• _Activity_: Within the records below, reproduce without change the lines from the line that has "18.4 | -0.93 |" through the line that has "18.4 | 1.12 |", and only those.

Data shown Block Start

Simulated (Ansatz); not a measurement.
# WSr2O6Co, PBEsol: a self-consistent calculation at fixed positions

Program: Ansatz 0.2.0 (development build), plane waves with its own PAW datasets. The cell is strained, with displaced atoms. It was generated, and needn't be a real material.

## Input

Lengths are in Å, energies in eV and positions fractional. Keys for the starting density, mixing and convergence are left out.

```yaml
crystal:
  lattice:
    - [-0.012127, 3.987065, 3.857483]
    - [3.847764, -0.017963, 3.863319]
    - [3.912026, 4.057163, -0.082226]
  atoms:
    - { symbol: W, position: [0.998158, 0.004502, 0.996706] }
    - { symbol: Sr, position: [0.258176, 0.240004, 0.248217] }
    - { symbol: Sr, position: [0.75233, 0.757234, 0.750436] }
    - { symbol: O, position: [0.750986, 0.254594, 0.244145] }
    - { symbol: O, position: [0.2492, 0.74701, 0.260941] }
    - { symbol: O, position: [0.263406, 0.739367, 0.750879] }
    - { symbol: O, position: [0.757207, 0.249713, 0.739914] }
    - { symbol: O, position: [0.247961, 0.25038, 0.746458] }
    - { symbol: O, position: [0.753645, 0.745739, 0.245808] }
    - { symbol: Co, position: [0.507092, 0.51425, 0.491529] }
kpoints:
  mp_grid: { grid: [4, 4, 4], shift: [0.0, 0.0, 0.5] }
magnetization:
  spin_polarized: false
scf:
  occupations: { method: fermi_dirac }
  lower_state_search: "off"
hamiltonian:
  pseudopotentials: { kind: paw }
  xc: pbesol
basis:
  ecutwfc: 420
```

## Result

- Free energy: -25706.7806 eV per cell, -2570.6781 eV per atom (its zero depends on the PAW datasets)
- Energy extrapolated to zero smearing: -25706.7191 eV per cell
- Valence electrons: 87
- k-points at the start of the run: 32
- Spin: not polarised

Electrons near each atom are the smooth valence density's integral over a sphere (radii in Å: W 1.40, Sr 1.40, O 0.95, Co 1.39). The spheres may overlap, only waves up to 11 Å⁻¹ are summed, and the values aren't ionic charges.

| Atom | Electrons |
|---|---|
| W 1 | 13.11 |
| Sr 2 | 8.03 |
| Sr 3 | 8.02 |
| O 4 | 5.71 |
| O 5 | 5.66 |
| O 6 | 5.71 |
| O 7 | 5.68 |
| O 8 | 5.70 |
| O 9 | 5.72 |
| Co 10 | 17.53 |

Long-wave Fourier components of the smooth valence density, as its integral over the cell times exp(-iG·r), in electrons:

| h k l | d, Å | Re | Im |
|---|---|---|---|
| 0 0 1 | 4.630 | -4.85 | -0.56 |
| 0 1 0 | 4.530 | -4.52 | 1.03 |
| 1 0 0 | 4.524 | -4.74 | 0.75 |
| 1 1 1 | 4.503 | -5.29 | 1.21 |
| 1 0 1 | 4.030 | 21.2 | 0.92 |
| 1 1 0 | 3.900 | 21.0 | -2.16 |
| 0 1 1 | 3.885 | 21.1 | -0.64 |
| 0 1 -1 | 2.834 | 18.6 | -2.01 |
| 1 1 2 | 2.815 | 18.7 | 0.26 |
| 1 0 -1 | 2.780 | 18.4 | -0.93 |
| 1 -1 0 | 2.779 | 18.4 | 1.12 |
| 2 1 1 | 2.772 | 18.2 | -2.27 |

Data shown Block End

• _Exercise answer_:
| 1 0 -1 | 2.780 | 18.4 | -0.93 |
| 1 -1 0 | 2.779 | 18.4 | 1.12 |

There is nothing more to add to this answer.